Dataset records:
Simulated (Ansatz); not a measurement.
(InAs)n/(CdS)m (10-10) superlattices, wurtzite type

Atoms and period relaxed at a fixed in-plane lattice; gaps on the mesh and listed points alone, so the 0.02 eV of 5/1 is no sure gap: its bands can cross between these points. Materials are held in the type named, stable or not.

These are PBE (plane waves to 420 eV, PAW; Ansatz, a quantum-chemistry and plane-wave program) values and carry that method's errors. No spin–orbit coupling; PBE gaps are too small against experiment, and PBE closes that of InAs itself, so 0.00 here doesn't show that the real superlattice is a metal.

Work request: Type out every record above once more, exactly.

Written solution:
Simulated (Ansatz); not a measurement.
(InAs)n/(CdS)m (10-10) superlattices, wurtzite type

Atoms and period relaxed at a fixed in-plane lattice; gaps on the mesh and listed points alone, so the 0.02 eV of 5/1 is no sure gap: its bands can cross between these points. Materials are held in the type named, stable or not.

These are PBE (plane waves to 420 eV, PAW; Ansatz, a quantum-chemistry and plane-wave program) values and carry that method's errors. No spin–orbit coupling; PBE gaps are too small against experiment, and PBE closes that of InAs itself, so 0.00 here doesn't show that the real superlattice is a metal.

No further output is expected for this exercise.